§ WORK ORDER
Which lines of the entries below run from the one holding "# Barrier materials for tunnel junctions" to the one holding "2.54 | 0.0 |", inclusive? Set down exactly those lines and no others.

▶
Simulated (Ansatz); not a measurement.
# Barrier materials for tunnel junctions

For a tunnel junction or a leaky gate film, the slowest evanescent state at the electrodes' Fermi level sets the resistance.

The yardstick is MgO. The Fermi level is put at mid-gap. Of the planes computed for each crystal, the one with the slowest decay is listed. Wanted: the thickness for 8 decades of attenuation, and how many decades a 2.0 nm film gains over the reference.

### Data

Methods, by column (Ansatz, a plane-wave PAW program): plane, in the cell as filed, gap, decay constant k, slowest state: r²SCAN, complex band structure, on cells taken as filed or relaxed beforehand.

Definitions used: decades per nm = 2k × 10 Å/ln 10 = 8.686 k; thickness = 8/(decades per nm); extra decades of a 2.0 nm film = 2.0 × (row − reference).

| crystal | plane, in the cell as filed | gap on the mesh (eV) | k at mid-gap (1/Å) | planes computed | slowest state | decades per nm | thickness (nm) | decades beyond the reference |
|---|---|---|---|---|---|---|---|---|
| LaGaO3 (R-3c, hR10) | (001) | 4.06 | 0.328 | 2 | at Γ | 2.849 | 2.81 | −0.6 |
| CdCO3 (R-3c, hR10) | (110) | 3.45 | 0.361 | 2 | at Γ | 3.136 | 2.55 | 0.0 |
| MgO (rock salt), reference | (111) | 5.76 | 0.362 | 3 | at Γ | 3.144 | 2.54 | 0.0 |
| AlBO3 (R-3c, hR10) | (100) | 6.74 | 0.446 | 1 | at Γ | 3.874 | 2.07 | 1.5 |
◀

§ WRITTEN SOLUTION
# Barrier materials for tunnel junctions

For a tunnel junction or a leaky gate film, the slowest evanescent state at the electrodes' Fermi level sets the resistance.

The yardstick is MgO. The Fermi level is put at mid-gap. Of the planes computed for each crystal, the one with the slowest decay is listed. Wanted: the thickness for 8 decades of attenuation, and how many decades a 2.0 nm film gains over the reference.

### Data

Methods, by column (Ansatz, a plane-wave PAW program): plane, in the cell as filed, gap, decay constant k, slowest state: r²SCAN, complex band structure, on cells taken as filed or relaxed beforehand.

Definitions used: decades per nm = 2k × 10 Å/ln 10 = 8.686 k; thickness = 8/(decades per nm); extra decades of a 2.0 nm film = 2.0 × (row − reference).

| crystal | plane, in the cell as filed | gap on the mesh (eV) | k at mid-gap (1/Å) | planes computed | slowest state | decades per nm | thickness (nm) | decades beyond the reference |
|---|---|---|---|---|---|---|---|---|
| LaGaO3 (R-3c, hR10) | (001) | 4.06 | 0.328 | 2 | at Γ | 2.849 | 2.81 | −0.6 |
| CdCO3 (R-3c, hR10) | (110) | 3.45 | 0.361 | 2 | at Γ | 3.136 | 2.55 | 0.0 |
| MgO (rock salt), reference | (111) | 5.76 | 0.362 | 3 | at Γ | 3.144 | 2.54 | 0.0 |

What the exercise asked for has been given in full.